**WORK ITEM:** Each record must be output exactly and in full.

═══ SUPPLIED RECORDS

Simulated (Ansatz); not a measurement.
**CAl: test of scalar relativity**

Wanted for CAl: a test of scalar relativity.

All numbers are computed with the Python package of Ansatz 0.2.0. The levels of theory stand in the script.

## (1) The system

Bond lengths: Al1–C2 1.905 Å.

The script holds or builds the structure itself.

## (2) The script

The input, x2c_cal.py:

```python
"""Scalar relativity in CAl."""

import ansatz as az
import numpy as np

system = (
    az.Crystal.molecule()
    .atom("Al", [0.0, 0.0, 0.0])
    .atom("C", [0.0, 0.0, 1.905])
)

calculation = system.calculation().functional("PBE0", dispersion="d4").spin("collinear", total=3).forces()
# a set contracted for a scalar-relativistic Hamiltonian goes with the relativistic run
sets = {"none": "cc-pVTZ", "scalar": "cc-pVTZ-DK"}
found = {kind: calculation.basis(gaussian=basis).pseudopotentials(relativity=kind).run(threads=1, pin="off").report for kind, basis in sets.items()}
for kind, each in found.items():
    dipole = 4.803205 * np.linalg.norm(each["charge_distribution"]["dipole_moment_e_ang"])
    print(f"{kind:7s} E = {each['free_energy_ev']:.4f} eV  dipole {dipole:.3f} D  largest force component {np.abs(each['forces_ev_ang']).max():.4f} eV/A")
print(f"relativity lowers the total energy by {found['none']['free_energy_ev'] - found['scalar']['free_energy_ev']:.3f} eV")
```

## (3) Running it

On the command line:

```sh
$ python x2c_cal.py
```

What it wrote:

══════

**RESULT:**
Simulated (Ansatz); not a measurement.
**CAl: test of scalar relativity**

Wanted for CAl: a test of scalar relativity.

All numbers are computed with the Python package of Ansatz 0.2.0. The levels of theory stand in the script.

## (1) The system

Bond lengths: Al1–C2 1.905 Å.

The script holds or builds the structure itself.

## (2) The script

The input, x2c_cal.py:

```python
"""Scalar relativity in CAl."""

import ansatz as az
import numpy as np

system = (
    az.Crystal.molecule()
    .atom("Al", [0.0, 0.0, 0.0])
    .atom("C", [0.0, 0.0, 1.905])
)

calculation = system.calculation().functional("PBE0", dispersion="d4").spin("collinear", total=3).forces()
# a set contracted for a scalar-relativistic Hamiltonian goes with the relativistic run
sets = {"none": "cc-pVTZ", "scalar": "cc-pVTZ-DK"}
found = {kind: calculation.basis(gaussian=basis).pseudopotentials(relativity=kind).run(threads=1, pin="off").report for kind, basis in sets.items()}
for kind, each in found.items():
    dipole = 4.803205 * np.linalg.norm(each["charge_distribution"]["dipole_moment_e_ang"])
    print(f"{kind:7s} E = {each['free_energy_ev']:.4f} eV  dipole {dipole:.3f} D  largest force component {np.abs(each['forces_ev_ang']).max():.4f} eV/A")
print(f"relativity lowers the total energy by {found['none']['free_energy_ev'] - found['scalar']['free_energy_ev']:.3f} eV")
```

## (3) Running it

On the command line:

```sh
$ python x2c_cal.py
```

What it wrote:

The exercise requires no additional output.